Dataset content -
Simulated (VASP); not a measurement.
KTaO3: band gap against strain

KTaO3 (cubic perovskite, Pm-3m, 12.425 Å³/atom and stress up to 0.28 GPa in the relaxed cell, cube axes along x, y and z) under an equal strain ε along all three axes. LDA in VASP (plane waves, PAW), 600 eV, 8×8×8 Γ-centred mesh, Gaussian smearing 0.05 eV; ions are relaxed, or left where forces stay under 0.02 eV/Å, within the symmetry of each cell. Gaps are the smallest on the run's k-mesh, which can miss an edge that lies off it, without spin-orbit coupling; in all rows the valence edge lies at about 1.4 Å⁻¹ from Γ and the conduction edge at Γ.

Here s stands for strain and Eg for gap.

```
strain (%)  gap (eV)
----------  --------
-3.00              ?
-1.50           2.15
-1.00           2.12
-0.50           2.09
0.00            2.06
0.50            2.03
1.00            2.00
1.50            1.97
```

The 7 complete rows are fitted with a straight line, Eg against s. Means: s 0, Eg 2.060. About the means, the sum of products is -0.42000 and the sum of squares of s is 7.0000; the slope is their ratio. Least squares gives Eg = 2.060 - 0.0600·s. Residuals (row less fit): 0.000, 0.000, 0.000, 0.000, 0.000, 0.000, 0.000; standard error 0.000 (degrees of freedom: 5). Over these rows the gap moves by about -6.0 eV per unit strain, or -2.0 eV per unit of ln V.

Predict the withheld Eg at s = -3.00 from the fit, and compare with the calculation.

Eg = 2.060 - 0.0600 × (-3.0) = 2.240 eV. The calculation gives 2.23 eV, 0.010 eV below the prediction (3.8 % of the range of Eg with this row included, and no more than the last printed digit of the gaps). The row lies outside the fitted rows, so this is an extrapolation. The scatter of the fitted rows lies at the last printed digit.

Task item -
Among the records above, extract exactly the lines from the line with "KTaO3 (cubic perovskite, Pm-3m, 12.425" to the line with "Predict the withheld", both lines included, and leave out the rest.

Written solution -
KTaO3 (cubic perovskite, Pm-3m, 12.425 Å³/atom and stress up to 0.28 GPa in the relaxed cell, cube axes along x, y and z) under an equal strain ε along all three axes. LDA in VASP (plane waves, PAW), 600 eV, 8×8×8 Γ-centred mesh, Gaussian smearing 0.05 eV; ions are relaxed, or left where forces stay under 0.02 eV/Å, within the symmetry of each cell. Gaps are the smallest on the run's k-mesh, which can miss an edge that lies off it, without spin-orbit coupling; in all rows the valence edge lies at about 1.4 Å⁻¹ from Γ and the conduction edge at Γ.

Here s stands for strain and Eg for gap.

```
strain (%)  gap (eV)
----------  --------
-3.00              ?
-1.50           2.15
-1.00           2.12
-0.50           2.09
0.00            2.06
0.50            2.03
1.00            2.00
1.50            1.97
```

The 7 complete rows are fitted with a straight line, Eg against s. Means: s 0, Eg 2.060. About the means, the sum of products is -0.42000 and the sum of squares of s is 7.0000; the slope is their ratio. Least squares gives Eg = 2.060 - 0.0600·s. Residuals (row less fit): 0.000, 0.000, 0.000, 0.000, 0.000, 0.000, 0.000; standard error 0.000 (degrees of freedom: 5). Over these rows the gap moves by about -6.0 eV per unit strain, or -2.0 eV per unit of ln V.

Predict the withheld Eg at s = -3.00 from the fit, and compare with the calculation.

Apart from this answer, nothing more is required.